* _Exercise_: Among the entries below, take the line with "Lengths are in" and the line with "- Spin: not polarised", and output them and every line between them exactly, with nothing else.

◆ ◆ ◆ ◆
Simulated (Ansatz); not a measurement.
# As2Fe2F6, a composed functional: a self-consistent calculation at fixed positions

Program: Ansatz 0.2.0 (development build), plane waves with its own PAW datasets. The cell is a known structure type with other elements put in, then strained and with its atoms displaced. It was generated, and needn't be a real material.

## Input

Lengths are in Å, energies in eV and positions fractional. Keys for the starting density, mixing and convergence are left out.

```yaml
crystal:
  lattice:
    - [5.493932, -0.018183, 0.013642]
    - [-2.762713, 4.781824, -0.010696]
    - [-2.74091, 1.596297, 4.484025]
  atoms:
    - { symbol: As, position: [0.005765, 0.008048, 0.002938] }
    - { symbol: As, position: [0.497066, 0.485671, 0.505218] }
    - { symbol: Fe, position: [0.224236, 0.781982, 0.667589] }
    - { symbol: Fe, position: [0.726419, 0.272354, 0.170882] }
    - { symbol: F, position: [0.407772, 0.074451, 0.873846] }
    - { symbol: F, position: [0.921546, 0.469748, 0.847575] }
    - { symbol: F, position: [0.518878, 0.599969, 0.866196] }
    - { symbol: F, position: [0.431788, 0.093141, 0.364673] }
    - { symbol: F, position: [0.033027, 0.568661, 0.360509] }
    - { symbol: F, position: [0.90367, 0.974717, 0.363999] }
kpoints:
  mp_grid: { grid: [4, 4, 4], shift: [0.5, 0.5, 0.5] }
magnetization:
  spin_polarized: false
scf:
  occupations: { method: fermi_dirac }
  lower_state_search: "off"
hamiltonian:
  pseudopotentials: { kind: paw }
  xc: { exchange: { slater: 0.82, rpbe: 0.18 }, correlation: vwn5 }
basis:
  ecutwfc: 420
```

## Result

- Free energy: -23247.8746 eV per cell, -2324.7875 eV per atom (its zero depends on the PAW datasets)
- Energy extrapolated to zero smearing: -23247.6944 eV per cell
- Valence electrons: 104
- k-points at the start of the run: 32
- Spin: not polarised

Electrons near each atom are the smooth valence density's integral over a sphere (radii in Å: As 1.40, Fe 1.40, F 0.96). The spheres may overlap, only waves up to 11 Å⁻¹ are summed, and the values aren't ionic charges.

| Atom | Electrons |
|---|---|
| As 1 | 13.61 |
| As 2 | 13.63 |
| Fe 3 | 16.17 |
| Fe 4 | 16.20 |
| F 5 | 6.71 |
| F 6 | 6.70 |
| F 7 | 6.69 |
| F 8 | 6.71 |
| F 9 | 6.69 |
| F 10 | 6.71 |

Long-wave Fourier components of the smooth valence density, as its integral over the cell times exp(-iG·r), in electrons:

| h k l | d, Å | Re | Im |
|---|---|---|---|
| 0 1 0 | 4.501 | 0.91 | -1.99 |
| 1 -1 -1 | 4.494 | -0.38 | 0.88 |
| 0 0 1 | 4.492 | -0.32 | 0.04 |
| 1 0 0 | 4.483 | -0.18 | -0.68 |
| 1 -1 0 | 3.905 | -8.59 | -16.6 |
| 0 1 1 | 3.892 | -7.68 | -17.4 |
◆ ◆ ◆ ◆

* _Result_:
Lengths are in Å, energies in eV and positions fractional. Keys for the starting density, mixing and convergence are left out.

```yaml
crystal:
  lattice:
    - [5.493932, -0.018183, 0.013642]
    - [-2.762713, 4.781824, -0.010696]
    - [-2.74091, 1.596297, 4.484025]
  atoms:
    - { symbol: As, position: [0.005765, 0.008048, 0.002938] }
    - { symbol: As, position: [0.497066, 0.485671, 0.505218] }
    - { symbol: Fe, position: [0.224236, 0.781982, 0.667589] }
    - { symbol: Fe, position: [0.726419, 0.272354, 0.170882] }
    - { symbol: F, position: [0.407772, 0.074451, 0.873846] }
    - { symbol: F, position: [0.921546, 0.469748, 0.847575] }
    - { symbol: F, position: [0.518878, 0.599969, 0.866196] }
    - { symbol: F, position: [0.431788, 0.093141, 0.364673] }
    - { symbol: F, position: [0.033027, 0.568661, 0.360509] }
    - { symbol: F, position: [0.90367, 0.974717, 0.363999] }
kpoints:
  mp_grid: { grid: [4, 4, 4], shift: [0.5, 0.5, 0.5] }
magnetization:
  spin_polarized: false
scf:
  occupations: { method: fermi_dirac }
  lower_state_search: "off"
hamiltonian:
  pseudopotentials: { kind: paw }
  xc: { exchange: { slater: 0.82, rpbe: 0.18 }, correlation: vwn5 }
basis:
  ecutwfc: 420
```

## Result

- Free energy: -23247.8746 eV per cell, -2324.7875 eV per atom (its zero depends on the PAW datasets)
- Energy extrapolated to zero smearing: -23247.6944 eV per cell
- Valence electrons: 104
- k-points at the start of the run: 32
- Spin: not polarised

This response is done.